Excerpted records:
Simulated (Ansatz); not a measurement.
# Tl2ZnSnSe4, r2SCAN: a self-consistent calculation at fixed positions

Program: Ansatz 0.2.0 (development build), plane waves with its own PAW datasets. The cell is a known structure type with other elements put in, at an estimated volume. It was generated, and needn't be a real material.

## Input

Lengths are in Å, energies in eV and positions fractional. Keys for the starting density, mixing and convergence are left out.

Action item: Copy out the whole listing exactly.

Reply:
Simulated (Ansatz); not a measurement.
# Tl2ZnSnSe4, r2SCAN: a self-consistent calculation at fixed positions

Program: Ansatz 0.2.0 (development build), plane waves with its own PAW datasets. The cell is a known structure type with other elements put in, at an estimated volume. It was generated, and needn't be a real material.

## Input

Lengths are in Å, energies in eV and positions fractional. Keys for the starting density, mixing and convergence are left out.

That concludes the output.